REQUIRED ACTION: Transcribe only part of the material below: the lines from the one containing "# What a change" through the one containing "The structure derives", inclusive, exactly as written.

EXTRACTED RECORDS:
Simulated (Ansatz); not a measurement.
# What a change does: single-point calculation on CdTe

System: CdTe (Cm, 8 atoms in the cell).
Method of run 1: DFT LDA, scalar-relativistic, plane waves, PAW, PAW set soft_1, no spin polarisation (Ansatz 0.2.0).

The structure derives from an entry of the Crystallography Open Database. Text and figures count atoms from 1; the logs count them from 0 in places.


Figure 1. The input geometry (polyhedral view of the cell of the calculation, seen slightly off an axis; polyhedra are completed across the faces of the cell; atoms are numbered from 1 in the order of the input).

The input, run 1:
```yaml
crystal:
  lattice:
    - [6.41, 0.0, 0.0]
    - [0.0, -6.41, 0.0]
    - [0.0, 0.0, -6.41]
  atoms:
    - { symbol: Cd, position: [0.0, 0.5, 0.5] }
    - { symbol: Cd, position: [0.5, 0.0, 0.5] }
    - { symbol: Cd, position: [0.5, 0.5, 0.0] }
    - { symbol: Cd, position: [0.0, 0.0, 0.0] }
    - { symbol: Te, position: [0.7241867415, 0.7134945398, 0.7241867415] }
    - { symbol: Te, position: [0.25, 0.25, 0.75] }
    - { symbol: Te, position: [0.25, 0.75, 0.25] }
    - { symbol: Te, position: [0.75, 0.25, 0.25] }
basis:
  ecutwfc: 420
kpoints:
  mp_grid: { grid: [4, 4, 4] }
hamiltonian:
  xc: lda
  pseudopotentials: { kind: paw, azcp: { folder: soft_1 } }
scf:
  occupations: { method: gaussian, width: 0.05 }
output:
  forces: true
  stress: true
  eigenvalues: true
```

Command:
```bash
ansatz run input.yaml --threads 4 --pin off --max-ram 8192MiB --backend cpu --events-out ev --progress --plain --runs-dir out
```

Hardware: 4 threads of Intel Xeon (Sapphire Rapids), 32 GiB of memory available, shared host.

REPLY:
# What a change does: single-point calculation on CdTe

System: CdTe (Cm, 8 atoms in the cell).
Method of run 1: DFT LDA, scalar-relativistic, plane waves, PAW, PAW set soft_1, no spin polarisation (Ansatz 0.2.0).

The structure derives from an entry of the Crystallography Open Database. Text and figures count atoms from 1; the logs count them from 0 in places.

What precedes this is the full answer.